Dataset entries —
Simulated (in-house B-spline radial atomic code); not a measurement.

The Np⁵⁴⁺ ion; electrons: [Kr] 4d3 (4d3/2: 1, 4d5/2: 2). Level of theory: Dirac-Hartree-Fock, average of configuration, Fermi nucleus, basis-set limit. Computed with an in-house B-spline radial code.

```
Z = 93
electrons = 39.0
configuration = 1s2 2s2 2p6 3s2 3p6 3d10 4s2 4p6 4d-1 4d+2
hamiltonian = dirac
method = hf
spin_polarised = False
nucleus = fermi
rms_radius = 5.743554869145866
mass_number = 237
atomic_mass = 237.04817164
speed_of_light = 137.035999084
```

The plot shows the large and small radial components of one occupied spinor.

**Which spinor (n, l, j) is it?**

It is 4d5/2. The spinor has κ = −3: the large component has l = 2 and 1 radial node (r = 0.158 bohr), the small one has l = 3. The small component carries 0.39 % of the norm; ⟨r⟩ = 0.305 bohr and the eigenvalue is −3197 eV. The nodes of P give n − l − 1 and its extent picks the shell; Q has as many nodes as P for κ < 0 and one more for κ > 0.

Assigned task —
Of the entries above, transcribe exactly those lines that fall between the line containing "The plot shows" and the line containing "j) is it?**", together with those two lines.

Exercise output —
The plot shows the large and small radial components of one occupied spinor.

**Which spinor (n, l, j) is it?**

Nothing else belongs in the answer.